▶ **Task item**
Give every line of the listing word for word, beginning at the first and including the line with "Energy over the lowest point 2.64" as the last.

───

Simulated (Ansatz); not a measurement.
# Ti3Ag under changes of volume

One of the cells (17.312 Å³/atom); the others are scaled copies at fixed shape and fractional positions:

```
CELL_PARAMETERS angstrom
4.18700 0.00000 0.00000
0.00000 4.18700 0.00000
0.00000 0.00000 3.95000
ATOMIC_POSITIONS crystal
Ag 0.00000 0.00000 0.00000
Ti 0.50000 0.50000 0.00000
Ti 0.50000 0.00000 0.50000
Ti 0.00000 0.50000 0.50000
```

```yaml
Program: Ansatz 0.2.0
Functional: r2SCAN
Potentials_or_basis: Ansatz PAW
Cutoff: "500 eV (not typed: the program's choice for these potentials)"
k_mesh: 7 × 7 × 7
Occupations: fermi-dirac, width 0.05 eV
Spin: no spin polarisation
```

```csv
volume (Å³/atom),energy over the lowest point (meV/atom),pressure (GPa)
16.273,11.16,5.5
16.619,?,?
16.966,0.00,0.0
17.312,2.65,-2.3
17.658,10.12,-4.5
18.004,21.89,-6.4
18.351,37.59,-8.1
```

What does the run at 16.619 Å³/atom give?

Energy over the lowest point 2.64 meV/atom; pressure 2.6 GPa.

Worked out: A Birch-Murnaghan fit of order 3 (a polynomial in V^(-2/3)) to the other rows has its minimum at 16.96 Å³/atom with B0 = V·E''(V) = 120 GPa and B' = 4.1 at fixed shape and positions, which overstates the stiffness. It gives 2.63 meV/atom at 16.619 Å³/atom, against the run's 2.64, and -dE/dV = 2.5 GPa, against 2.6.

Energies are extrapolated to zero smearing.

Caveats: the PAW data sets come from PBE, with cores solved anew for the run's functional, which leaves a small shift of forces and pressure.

───

▶ **Expected answer**
Simulated (Ansatz); not a measurement.
# Ti3Ag under changes of volume

One of the cells (17.312 Å³/atom); the others are scaled copies at fixed shape and fractional positions:

```
CELL_PARAMETERS angstrom
4.18700 0.00000 0.00000
0.00000 4.18700 0.00000
0.00000 0.00000 3.95000
ATOMIC_POSITIONS crystal
Ag 0.00000 0.00000 0.00000
Ti 0.50000 0.50000 0.00000
Ti 0.50000 0.00000 0.50000
Ti 0.00000 0.50000 0.50000
```

```yaml
Program: Ansatz 0.2.0
Functional: r2SCAN
Potentials_or_basis: Ansatz PAW
Cutoff: "500 eV (not typed: the program's choice for these potentials)"
k_mesh: 7 × 7 × 7
Occupations: fermi-dirac, width 0.05 eV
Spin: no spin polarisation
```

```csv
volume (Å³/atom),energy over the lowest point (meV/atom),pressure (GPa)
16.273,11.16,5.5
16.619,?,?
16.966,0.00,0.0
17.312,2.65,-2.3
17.658,10.12,-4.5
18.004,21.89,-6.4
18.351,37.59,-8.1
```

What does the run at 16.619 Å³/atom give?

Energy over the lowest point 2.64 meV/atom; pressure 2.6 GPa.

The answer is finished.